___
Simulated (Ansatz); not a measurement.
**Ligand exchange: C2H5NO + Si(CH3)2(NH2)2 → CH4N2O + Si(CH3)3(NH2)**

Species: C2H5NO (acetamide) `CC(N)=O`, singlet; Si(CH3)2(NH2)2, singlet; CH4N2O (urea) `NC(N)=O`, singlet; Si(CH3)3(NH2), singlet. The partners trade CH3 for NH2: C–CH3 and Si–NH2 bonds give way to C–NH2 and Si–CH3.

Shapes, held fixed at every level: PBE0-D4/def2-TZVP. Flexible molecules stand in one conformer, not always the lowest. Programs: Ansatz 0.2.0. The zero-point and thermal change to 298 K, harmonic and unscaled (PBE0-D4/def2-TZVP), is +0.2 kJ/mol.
___

--- Action item ---
The records above are to be copied in full, exactly as written.

--- Result ---
Simulated (Ansatz); not a measurement.
**Ligand exchange: C2H5NO + Si(CH3)2(NH2)2 → CH4N2O + Si(CH3)3(NH2)**

Species: C2H5NO (acetamide) `CC(N)=O`, singlet; Si(CH3)2(NH2)2, singlet; CH4N2O (urea) `NC(N)=O`, singlet; Si(CH3)3(NH2), singlet. The partners trade CH3 for NH2: C–CH3 and Si–NH2 bonds give way to C–NH2 and Si–CH3.

Shapes, held fixed at every level: PBE0-D4/def2-TZVP. Flexible molecules stand in one conformer, not always the lowest. Programs: Ansatz 0.2.0. The zero-point and thermal change to 298 K, harmonic and unscaled (PBE0-D4/def2-TZVP), is +0.2 kJ/mol.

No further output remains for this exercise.